**PROVIDED MATERIAL:**
***

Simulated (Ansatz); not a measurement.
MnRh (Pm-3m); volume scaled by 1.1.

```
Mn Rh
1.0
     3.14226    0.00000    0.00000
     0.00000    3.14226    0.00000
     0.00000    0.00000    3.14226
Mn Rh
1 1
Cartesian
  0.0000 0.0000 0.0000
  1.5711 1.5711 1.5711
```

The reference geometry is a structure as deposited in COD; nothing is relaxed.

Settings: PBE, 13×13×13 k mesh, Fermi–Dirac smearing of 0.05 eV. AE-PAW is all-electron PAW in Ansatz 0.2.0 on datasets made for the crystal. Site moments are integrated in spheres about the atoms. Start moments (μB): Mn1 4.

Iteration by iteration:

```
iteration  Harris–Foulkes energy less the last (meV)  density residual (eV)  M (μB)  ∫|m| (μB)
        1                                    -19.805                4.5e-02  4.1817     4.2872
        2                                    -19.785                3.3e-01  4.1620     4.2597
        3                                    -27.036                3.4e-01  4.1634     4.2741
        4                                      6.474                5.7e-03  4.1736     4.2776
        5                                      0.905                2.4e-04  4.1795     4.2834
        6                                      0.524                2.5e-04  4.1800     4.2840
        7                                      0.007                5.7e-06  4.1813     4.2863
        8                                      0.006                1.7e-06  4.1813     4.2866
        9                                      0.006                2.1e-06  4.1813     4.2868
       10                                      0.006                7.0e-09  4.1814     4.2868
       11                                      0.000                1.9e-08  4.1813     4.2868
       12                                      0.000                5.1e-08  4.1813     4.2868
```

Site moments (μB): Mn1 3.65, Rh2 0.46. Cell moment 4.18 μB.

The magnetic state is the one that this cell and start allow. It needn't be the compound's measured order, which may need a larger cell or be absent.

***

Your answer must be the lines from the first line of the entries above through the line that contains "Site moments (μB): Mn1", written out exactly.

**TASK RESULT:**
Simulated (Ansatz); not a measurement.
MnRh (Pm-3m); volume scaled by 1.1.

```
Mn Rh
1.0
     3.14226    0.00000    0.00000
     0.00000    3.14226    0.00000
     0.00000    0.00000    3.14226
Mn Rh
1 1
Cartesian
  0.0000 0.0000 0.0000
  1.5711 1.5711 1.5711
```

The reference geometry is a structure as deposited in COD; nothing is relaxed.

Settings: PBE, 13×13×13 k mesh, Fermi–Dirac smearing of 0.05 eV. AE-PAW is all-electron PAW in Ansatz 0.2.0 on datasets made for the crystal. Site moments are integrated in spheres about the atoms. Start moments (μB): Mn1 4.

Iteration by iteration:

```
iteration  Harris–Foulkes energy less the last (meV)  density residual (eV)  M (μB)  ∫|m| (μB)
        1                                    -19.805                4.5e-02  4.1817     4.2872
        2                                    -19.785                3.3e-01  4.1620     4.2597
        3                                    -27.036                3.4e-01  4.1634     4.2741
        4                                      6.474                5.7e-03  4.1736     4.2776
        5                                      0.905                2.4e-04  4.1795     4.2834
        6                                      0.524                2.5e-04  4.1800     4.2840
        7                                      0.007                5.7e-06  4.1813     4.2863
        8                                      0.006                1.7e-06  4.1813     4.2866
        9                                      0.006                2.1e-06  4.1813     4.2868
       10                                      0.006                7.0e-09  4.1814     4.2868
       11                                      0.000                1.9e-08  4.1813     4.2868
       12                                      0.000                5.1e-08  4.1813     4.2868
```

Site moments (μB): Mn1 3.65, Rh2 0.46. Cell moment 4.18 μB.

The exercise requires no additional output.